REQUIREMENT: Start with the first line of the records below. Output each line exactly, ending with the one that contains "The start was".

DATA UNDER STUDY:
• • •

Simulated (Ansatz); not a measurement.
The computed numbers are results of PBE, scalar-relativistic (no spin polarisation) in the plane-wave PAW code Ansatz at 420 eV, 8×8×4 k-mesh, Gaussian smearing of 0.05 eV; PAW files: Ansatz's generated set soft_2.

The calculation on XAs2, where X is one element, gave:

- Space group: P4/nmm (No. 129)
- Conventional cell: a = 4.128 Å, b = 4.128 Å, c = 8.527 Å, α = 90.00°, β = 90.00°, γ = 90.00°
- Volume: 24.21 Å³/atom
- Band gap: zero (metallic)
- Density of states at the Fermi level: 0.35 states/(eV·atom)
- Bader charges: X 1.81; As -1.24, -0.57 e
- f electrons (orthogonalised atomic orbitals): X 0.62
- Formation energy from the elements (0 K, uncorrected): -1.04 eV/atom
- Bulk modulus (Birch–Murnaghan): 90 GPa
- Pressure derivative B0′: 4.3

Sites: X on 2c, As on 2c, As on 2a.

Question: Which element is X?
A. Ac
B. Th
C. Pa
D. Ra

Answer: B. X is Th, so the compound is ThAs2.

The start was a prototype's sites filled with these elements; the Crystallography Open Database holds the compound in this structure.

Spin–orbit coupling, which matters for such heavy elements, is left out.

• • •

EXERCISE RESPONSE:
Simulated (Ansatz); not a measurement.
The computed numbers are results of PBE, scalar-relativistic (no spin polarisation) in the plane-wave PAW code Ansatz at 420 eV, 8×8×4 k-mesh, Gaussian smearing of 0.05 eV; PAW files: Ansatz's generated set soft_2.

The calculation on XAs2, where X is one element, gave:

- Space group: P4/nmm (No. 129)
- Conventional cell: a = 4.128 Å, b = 4.128 Å, c = 8.527 Å, α = 90.00°, β = 90.00°, γ = 90.00°
- Volume: 24.21 Å³/atom
- Band gap: zero (metallic)
- Density of states at the Fermi level: 0.35 states/(eV·atom)
- Bader charges: X 1.81; As -1.24, -0.57 e
- f electrons (orthogonalised atomic orbitals): X 0.62
- Formation energy from the elements (0 K, uncorrected): -1.04 eV/atom
- Bulk modulus (Birch–Murnaghan): 90 GPa
- Pressure derivative B0′: 4.3

Sites: X on 2c, As on 2c, As on 2a.

Question: Which element is X?
A. Ac
B. Th
C. Pa
D. Ra

Answer: B. X is Th, so the compound is ThAs2.

The start was a prototype's sites filled with these elements; the Crystallography Open Database holds the compound in this structure.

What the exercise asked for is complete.